Restate each entry word for word. Keep every detail intact.

....................

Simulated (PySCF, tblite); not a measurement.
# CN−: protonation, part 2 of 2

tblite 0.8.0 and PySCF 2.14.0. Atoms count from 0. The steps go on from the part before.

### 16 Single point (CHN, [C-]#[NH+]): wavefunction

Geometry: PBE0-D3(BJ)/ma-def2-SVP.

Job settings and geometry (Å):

....................

» **Task solution**:
Simulated (PySCF, tblite); not a measurement.
# CN−: protonation, part 2 of 2

tblite 0.8.0 and PySCF 2.14.0. Atoms count from 0. The steps go on from the part before.

### 16 Single point (CHN, [C-]#[NH+]): wavefunction

Geometry: PBE0-D3(BJ)/ma-def2-SVP.

Job settings and geometry (Å):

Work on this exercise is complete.